## SUPPLIED INFORMATION:
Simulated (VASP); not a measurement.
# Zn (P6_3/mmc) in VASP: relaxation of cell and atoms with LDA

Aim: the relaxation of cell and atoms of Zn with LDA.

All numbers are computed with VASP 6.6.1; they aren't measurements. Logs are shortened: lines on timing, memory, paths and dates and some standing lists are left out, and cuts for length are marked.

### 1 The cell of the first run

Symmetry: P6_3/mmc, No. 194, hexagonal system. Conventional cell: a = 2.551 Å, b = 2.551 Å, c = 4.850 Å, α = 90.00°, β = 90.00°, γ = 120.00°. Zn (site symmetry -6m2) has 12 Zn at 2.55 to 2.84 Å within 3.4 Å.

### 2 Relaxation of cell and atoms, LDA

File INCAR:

## ACTIVITY:
The answer must be the full data, repeated word for word.

## ANSWER SECTION:
Simulated (VASP); not a measurement.
# Zn (P6_3/mmc) in VASP: relaxation of cell and atoms with LDA

Aim: the relaxation of cell and atoms of Zn with LDA.

All numbers are computed with VASP 6.6.1; they aren't measurements. Logs are shortened: lines on timing, memory, paths and dates and some standing lists are left out, and cuts for length are marked.

### 1 The cell of the first run

Symmetry: P6_3/mmc, No. 194, hexagonal system. Conventional cell: a = 2.551 Å, b = 2.551 Å, c = 4.850 Å, α = 90.00°, β = 90.00°, γ = 120.00°. Zn (site symmetry -6m2) has 12 Zn at 2.55 to 2.84 Å within 3.4 Å.

### 2 Relaxation of cell and atoms, LDA

File INCAR:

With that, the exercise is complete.